◆ **Input data**:
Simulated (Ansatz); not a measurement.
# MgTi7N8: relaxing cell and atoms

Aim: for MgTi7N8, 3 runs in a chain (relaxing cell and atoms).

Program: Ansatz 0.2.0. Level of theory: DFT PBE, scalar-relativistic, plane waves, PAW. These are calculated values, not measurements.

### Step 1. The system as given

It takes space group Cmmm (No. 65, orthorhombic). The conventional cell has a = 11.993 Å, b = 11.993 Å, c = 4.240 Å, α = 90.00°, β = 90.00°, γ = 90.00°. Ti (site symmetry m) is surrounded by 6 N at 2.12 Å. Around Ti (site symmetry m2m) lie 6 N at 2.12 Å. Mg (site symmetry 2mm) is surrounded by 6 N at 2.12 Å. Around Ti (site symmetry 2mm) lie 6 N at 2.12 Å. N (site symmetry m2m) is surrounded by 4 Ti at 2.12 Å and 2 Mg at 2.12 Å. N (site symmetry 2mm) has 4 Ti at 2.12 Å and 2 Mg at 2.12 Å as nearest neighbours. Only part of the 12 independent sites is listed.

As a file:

◆ **Activity**: Reproduce exactly, and only, the part of the listing above that begins at the line with "# MgTi7N8: relaxing cell and atoms" and goes on through the line with "### Step 1. The system as given".

◆ **Written solution**:
# MgTi7N8: relaxing cell and atoms

Aim: for MgTi7N8, 3 runs in a chain (relaxing cell and atoms).

Program: Ansatz 0.2.0. Level of theory: DFT PBE, scalar-relativistic, plane waves, PAW. These are calculated values, not measurements.

### Step 1. The system as given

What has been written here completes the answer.